**REQUIREMENT:**
Looking at the listing below, retype exactly the lines starting at the one containing "As it starts;" and ending at the one containing "It took 83 s", both included, and nothing else.

[Opening RECORDS PROVIDED section]

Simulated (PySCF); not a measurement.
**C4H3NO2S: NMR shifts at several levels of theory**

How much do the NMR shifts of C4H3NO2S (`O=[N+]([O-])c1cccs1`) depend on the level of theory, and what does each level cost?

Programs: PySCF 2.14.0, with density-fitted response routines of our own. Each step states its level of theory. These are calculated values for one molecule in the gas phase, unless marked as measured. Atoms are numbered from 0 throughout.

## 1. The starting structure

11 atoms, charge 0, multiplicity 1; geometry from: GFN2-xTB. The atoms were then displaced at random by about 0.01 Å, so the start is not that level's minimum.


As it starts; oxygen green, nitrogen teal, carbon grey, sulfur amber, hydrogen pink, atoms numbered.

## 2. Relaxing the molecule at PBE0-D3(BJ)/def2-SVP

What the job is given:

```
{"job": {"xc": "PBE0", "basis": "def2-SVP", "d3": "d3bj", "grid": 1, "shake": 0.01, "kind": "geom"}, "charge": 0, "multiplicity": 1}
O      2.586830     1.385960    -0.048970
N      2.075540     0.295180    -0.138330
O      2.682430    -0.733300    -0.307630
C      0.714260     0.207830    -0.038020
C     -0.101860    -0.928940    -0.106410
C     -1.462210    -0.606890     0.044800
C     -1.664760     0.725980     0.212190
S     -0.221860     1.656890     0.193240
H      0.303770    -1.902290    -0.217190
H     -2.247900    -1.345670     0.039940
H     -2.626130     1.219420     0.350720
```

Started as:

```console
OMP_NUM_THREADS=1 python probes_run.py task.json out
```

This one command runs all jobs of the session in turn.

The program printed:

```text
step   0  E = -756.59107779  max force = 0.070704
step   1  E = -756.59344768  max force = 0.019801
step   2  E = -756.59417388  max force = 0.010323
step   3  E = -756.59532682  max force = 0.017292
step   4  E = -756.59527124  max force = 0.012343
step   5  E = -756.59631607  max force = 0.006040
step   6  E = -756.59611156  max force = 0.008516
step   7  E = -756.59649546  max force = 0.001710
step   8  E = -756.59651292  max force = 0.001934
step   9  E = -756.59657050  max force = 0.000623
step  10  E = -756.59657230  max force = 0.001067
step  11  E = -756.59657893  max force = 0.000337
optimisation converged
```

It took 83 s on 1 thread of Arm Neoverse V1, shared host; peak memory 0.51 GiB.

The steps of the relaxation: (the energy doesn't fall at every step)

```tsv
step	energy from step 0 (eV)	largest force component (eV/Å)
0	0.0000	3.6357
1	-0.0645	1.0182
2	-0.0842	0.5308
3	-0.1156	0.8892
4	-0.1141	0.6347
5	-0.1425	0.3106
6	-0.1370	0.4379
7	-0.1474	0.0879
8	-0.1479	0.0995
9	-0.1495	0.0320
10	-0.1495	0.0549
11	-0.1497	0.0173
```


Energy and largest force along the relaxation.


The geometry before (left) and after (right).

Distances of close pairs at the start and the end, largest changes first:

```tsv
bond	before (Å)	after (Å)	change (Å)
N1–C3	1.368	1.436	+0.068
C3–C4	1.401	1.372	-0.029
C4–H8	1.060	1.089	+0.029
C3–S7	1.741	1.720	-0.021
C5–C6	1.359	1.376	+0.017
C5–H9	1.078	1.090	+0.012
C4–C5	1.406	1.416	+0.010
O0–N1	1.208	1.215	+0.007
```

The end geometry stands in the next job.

[Closing RECORDS PROVIDED section]

**ANSWER SPACE:**
As it starts; oxygen green, nitrogen teal, carbon grey, sulfur amber, hydrogen pink, atoms numbered.

## 2. Relaxing the molecule at PBE0-D3(BJ)/def2-SVP

What the job is given:

```
{"job": {"xc": "PBE0", "basis": "def2-SVP", "d3": "d3bj", "grid": 1, "shake": 0.01, "kind": "geom"}, "charge": 0, "multiplicity": 1}
O      2.586830     1.385960    -0.048970
N      2.075540     0.295180    -0.138330
O      2.682430    -0.733300    -0.307630
C      0.714260     0.207830    -0.038020
C     -0.101860    -0.928940    -0.106410
C     -1.462210    -0.606890     0.044800
C     -1.664760     0.725980     0.212190
S     -0.221860     1.656890     0.193240
H      0.303770    -1.902290    -0.217190
H     -2.247900    -1.345670     0.039940
H     -2.626130     1.219420     0.350720
```

Started as:

```console
OMP_NUM_THREADS=1 python probes_run.py task.json out
```

This one command runs all jobs of the session in turn.

The program printed:

```text
step   0  E = -756.59107779  max force = 0.070704
step   1  E = -756.59344768  max force = 0.019801
step   2  E = -756.59417388  max force = 0.010323
step   3  E = -756.59532682  max force = 0.017292
step   4  E = -756.59527124  max force = 0.012343
step   5  E = -756.59631607  max force = 0.006040
step   6  E = -756.59611156  max force = 0.008516
step   7  E = -756.59649546  max force = 0.001710
step   8  E = -756.59651292  max force = 0.001934
step   9  E = -756.59657050  max force = 0.000623
step  10  E = -756.59657230  max force = 0.001067
step  11  E = -756.59657893  max force = 0.000337
optimisation converged
```

It took 83 s on 1 thread of Arm Neoverse V1, shared host; peak memory 0.51 GiB.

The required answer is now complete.